→ DATA EXCERPTS
Start of Block
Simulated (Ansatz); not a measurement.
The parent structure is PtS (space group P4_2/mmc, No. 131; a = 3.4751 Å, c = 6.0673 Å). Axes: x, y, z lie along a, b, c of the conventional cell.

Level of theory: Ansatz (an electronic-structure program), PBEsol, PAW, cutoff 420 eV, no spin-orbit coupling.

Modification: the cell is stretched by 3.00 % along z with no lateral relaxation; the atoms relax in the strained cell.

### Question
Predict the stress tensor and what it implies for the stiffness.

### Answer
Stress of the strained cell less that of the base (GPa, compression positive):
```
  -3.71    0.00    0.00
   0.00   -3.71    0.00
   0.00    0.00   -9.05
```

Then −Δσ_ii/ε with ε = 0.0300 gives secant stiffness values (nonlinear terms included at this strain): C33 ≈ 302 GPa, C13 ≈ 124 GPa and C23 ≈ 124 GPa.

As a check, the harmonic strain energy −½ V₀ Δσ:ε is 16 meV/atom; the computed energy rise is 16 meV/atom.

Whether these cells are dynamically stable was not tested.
End of Block

→ WORK INSTRUCTION
Copy out the data shown above in full. Match it exactly.

→ RESPONSE
Simulated (Ansatz); not a measurement.
The parent structure is PtS (space group P4_2/mmc, No. 131; a = 3.4751 Å, c = 6.0673 Å). Axes: x, y, z lie along a, b, c of the conventional cell.

Level of theory: Ansatz (an electronic-structure program), PBEsol, PAW, cutoff 420 eV, no spin-orbit coupling.

Modification: the cell is stretched by 3.00 % along z with no lateral relaxation; the atoms relax in the strained cell.

### Question
Predict the stress tensor and what it implies for the stiffness.

### Answer
Stress of the strained cell less that of the base (GPa, compression positive):
```
  -3.71    0.00    0.00
   0.00   -3.71    0.00
   0.00    0.00   -9.05
```

Then −Δσ_ii/ε with ε = 0.0300 gives secant stiffness values (nonlinear terms included at this strain): C33 ≈ 302 GPa, C13 ≈ 124 GPa and C23 ≈ 124 GPa.

As a check, the harmonic strain energy −½ V₀ Δσ:ε is 16 meV/atom; the computed energy rise is 16 meV/atom.

Whether these cells are dynamically stable was not tested.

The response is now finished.